**Stored data**
....
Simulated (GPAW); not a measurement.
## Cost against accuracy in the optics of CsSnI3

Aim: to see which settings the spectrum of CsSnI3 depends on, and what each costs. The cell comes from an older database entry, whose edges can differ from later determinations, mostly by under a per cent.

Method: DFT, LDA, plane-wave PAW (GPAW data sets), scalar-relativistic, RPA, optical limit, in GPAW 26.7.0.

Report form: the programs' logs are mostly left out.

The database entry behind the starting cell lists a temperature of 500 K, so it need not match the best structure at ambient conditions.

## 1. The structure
....

**Assignment**
Exactly as shown above, copy out the material.

**Worked solution**
Simulated (GPAW); not a measurement.
## Cost against accuracy in the optics of CsSnI3

Aim: to see which settings the spectrum of CsSnI3 depends on, and what each costs. The cell comes from an older database entry, whose edges can differ from later determinations, mostly by under a per cent.

Method: DFT, LDA, plane-wave PAW (GPAW data sets), scalar-relativistic, RPA, optical limit, in GPAW 26.7.0.

Report form: the programs' logs are mostly left out.

The database entry behind the starting cell lists a temperature of 500 K, so it need not match the best structure at ambient conditions.

## 1. The structure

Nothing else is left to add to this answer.